Work task: Your answer must match the data word for word.

Material provided:
+-------+
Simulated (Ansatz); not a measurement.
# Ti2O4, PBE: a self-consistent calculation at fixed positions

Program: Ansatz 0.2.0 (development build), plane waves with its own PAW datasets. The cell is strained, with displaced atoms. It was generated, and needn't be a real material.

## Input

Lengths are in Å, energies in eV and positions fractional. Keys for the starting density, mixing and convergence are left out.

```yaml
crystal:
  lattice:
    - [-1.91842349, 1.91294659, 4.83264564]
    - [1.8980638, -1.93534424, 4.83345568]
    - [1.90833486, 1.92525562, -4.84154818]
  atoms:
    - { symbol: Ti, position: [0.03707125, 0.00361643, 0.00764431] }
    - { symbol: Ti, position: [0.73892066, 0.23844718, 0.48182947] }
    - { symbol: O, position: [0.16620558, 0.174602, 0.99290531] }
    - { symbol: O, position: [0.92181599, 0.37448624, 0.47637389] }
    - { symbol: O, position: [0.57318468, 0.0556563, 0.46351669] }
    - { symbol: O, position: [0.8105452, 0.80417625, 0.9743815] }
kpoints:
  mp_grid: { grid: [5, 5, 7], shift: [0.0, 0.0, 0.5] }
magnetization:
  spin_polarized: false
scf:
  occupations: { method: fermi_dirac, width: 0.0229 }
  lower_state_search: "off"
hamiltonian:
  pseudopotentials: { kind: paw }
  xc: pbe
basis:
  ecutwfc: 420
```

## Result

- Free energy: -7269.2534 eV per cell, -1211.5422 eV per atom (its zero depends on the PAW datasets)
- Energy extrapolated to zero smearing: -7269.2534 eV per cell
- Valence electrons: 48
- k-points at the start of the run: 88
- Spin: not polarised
+-------+

Answer area:
Simulated (Ansatz); not a measurement.
# Ti2O4, PBE: a self-consistent calculation at fixed positions

Program: Ansatz 0.2.0 (development build), plane waves with its own PAW datasets. The cell is strained, with displaced atoms. It was generated, and needn't be a real material.

## Input

Lengths are in Å, energies in eV and positions fractional. Keys for the starting density, mixing and convergence are left out.

```yaml
crystal:
  lattice:
    - [-1.91842349, 1.91294659, 4.83264564]
    - [1.8980638, -1.93534424, 4.83345568]
    - [1.90833486, 1.92525562, -4.84154818]
  atoms:
    - { symbol: Ti, position: [0.03707125, 0.00361643, 0.00764431] }
    - { symbol: Ti, position: [0.73892066, 0.23844718, 0.48182947] }
    - { symbol: O, position: [0.16620558, 0.174602, 0.99290531] }
    - { symbol: O, position: [0.92181599, 0.37448624, 0.47637389] }
    - { symbol: O, position: [0.57318468, 0.0556563, 0.46351669] }
    - { symbol: O, position: [0.8105452, 0.80417625, 0.9743815] }
kpoints:
  mp_grid: { grid: [5, 5, 7], shift: [0.0, 0.0, 0.5] }
magnetization:
  spin_polarized: false
scf:
  occupations: { method: fermi_dirac, width: 0.0229 }
  lower_state_search: "off"
hamiltonian:
  pseudopotentials: { kind: paw }
  xc: pbe
basis:
  ecutwfc: 420
```

## Result

- Free energy: -7269.2534 eV per cell, -1211.5422 eV per atom (its zero depends on the PAW datasets)
- Energy extrapolated to zero smearing: -7269.2534 eV per cell
- Valence electrons: 48
- k-points at the start of the run: 88
- Spin: not polarised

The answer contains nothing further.